Work item - What is needed is an exact printout of all the data.

* * * *

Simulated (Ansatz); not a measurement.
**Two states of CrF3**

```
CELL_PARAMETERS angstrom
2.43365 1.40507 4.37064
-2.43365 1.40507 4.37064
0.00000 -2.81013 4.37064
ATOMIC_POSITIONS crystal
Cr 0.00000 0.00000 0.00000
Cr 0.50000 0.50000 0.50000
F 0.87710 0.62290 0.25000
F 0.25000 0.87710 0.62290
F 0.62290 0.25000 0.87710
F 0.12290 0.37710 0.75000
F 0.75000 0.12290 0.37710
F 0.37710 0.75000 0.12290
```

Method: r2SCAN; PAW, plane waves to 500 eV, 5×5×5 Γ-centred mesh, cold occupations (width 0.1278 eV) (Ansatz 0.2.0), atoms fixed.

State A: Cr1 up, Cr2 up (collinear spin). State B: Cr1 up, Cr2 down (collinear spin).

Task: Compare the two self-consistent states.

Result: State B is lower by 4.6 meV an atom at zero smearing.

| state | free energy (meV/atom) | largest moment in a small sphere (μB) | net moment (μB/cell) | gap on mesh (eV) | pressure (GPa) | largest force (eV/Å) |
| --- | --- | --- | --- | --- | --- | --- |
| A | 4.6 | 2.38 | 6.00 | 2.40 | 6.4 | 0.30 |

* * * *

Written response -
Simulated (Ansatz); not a measurement.
**Two states of CrF3**

```
CELL_PARAMETERS angstrom
2.43365 1.40507 4.37064
-2.43365 1.40507 4.37064
0.00000 -2.81013 4.37064
ATOMIC_POSITIONS crystal
Cr 0.00000 0.00000 0.00000
Cr 0.50000 0.50000 0.50000
F 0.87710 0.62290 0.25000
F 0.25000 0.87710 0.62290
F 0.62290 0.25000 0.87710
F 0.12290 0.37710 0.75000
F 0.75000 0.12290 0.37710
F 0.37710 0.75000 0.12290
```

Method: r2SCAN; PAW, plane waves to 500 eV, 5×5×5 Γ-centred mesh, cold occupations (width 0.1278 eV) (Ansatz 0.2.0), atoms fixed.

State A: Cr1 up, Cr2 up (collinear spin). State B: Cr1 up, Cr2 down (collinear spin).

Task: Compare the two self-consistent states.

Result: State B is lower by 4.6 meV an atom at zero smearing.

| state | free energy (meV/atom) | largest moment in a small sphere (μB) | net moment (μB/cell) | gap on mesh (eV) | pressure (GPa) | largest force (eV/Å) |
| --- | --- | --- | --- | --- | --- | --- |
| A | 4.6 | 2.38 | 6.00 | 2.40 | 6.4 | 0.30 |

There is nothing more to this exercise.